__Listed entries__
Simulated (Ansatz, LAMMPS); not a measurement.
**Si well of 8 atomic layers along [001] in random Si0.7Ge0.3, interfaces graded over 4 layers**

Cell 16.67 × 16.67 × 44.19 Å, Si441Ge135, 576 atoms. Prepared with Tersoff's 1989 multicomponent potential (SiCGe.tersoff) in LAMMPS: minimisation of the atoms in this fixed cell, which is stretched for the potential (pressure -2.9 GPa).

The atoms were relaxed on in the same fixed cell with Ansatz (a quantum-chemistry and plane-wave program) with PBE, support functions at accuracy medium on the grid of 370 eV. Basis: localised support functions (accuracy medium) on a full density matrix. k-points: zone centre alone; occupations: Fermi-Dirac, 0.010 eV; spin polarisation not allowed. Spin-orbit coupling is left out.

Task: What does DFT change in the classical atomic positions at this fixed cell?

__Activity__
Write the material out once more so that every line matches the original.

__Problem solution__
Simulated (Ansatz, LAMMPS); not a measurement.
**Si well of 8 atomic layers along [001] in random Si0.7Ge0.3, interfaces graded over 4 layers**

Cell 16.67 × 16.67 × 44.19 Å, Si441Ge135, 576 atoms. Prepared with Tersoff's 1989 multicomponent potential (SiCGe.tersoff) in LAMMPS: minimisation of the atoms in this fixed cell, which is stretched for the potential (pressure -2.9 GPa).

The atoms were relaxed on in the same fixed cell with Ansatz (a quantum-chemistry and plane-wave program) with PBE, support functions at accuracy medium on the grid of 370 eV. Basis: localised support functions (accuracy medium) on a full density matrix. k-points: zone centre alone; occupations: Fermi-Dirac, 0.010 eV; spin polarisation not allowed. Spin-orbit coupling is left out.

Task: What does DFT change in the classical atomic positions at this fixed cell?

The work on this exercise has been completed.